=== ACTION ITEM ===
An exact copy of all the records is the expected answer.

=== Begin Enclosure ===

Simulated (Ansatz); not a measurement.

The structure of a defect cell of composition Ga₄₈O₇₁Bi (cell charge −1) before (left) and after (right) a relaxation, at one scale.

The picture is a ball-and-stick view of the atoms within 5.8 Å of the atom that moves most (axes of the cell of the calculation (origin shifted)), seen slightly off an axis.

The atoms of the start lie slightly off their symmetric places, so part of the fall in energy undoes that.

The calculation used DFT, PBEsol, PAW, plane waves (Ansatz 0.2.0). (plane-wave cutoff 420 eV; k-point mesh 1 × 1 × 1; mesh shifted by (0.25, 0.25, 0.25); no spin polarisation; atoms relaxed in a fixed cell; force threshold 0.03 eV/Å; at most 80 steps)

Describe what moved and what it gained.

=== End Enclosure ===

=== WRITTEN SOLUTION ===
Simulated (Ansatz); not a measurement.

The structure of a defect cell of composition Ga₄₈O₇₁Bi (cell charge −1) before (left) and after (right) a relaxation, at one scale.

The picture is a ball-and-stick view of the atoms within 5.8 Å of the atom that moves most (axes of the cell of the calculation (origin shifted)), seen slightly off an axis.

The atoms of the start lie slightly off their symmetric places, so part of the fall in energy undoes that.

The calculation used DFT, PBEsol, PAW, plane waves (Ansatz 0.2.0). (plane-wave cutoff 420 eV; k-point mesh 1 × 1 × 1; mesh shifted by (0.25, 0.25, 0.25); no spin polarisation; atoms relaxed in a fixed cell; force threshold 0.03 eV/Å; at most 80 steps)

Describe what moved and what it gained.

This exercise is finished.